**WORK REQUEST**: From the data below, repeat exactly the lines from the line with "## (1) The system as given" to the line with "The species is", both included.

[DATA]
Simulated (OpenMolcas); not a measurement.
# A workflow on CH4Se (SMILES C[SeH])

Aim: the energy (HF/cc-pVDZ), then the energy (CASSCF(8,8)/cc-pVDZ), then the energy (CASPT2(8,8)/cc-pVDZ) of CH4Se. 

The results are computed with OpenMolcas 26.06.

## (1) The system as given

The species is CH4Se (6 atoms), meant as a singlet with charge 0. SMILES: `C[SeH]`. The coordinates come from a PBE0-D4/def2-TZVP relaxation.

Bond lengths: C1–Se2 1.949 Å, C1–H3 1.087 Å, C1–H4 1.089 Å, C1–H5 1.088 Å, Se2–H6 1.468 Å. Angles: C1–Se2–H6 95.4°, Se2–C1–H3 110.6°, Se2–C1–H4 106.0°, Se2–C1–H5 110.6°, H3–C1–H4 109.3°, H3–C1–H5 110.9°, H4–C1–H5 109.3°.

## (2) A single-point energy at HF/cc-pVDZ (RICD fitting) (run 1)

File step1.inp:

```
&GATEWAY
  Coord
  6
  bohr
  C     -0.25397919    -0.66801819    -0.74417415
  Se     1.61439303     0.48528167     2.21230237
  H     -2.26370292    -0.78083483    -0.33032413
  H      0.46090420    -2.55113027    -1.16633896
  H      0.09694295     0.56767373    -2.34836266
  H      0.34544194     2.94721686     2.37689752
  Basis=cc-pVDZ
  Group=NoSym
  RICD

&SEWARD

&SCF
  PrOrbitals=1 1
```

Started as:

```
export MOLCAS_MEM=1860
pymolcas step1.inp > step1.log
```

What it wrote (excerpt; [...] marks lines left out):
[/DATA]

**SOLUTION**:
## (1) The system as given

The species is CH4Se (6 atoms), meant as a singlet with charge 0. SMILES: `C[SeH]`. The coordinates come from a PBE0-D4/def2-TZVP relaxation.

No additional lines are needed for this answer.